:: RECORDED INFORMATION ::
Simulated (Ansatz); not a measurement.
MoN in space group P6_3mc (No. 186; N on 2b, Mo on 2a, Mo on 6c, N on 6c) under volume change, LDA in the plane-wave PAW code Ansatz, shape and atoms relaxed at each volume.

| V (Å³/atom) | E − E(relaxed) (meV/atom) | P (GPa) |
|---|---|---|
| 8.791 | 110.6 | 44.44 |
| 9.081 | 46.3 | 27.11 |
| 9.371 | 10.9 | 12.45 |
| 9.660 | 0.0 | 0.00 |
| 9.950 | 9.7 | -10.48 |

:: ACTIVITY ::
Transcribe the listing so that each line matches exactly.

:: ANSWER SECTION ::
Simulated (Ansatz); not a measurement.
MoN in space group P6_3mc (No. 186; N on 2b, Mo on 2a, Mo on 6c, N on 6c) under volume change, LDA in the plane-wave PAW code Ansatz, shape and atoms relaxed at each volume.

| V (Å³/atom) | E − E(relaxed) (meV/atom) | P (GPa) |
|---|---|---|
| 8.791 | 110.6 | 44.44 |
| 9.081 | 46.3 | 27.11 |
| 9.371 | 10.9 | 12.45 |
| 9.660 | 0.0 | 0.00 |
| 9.950 | 9.7 | -10.48 |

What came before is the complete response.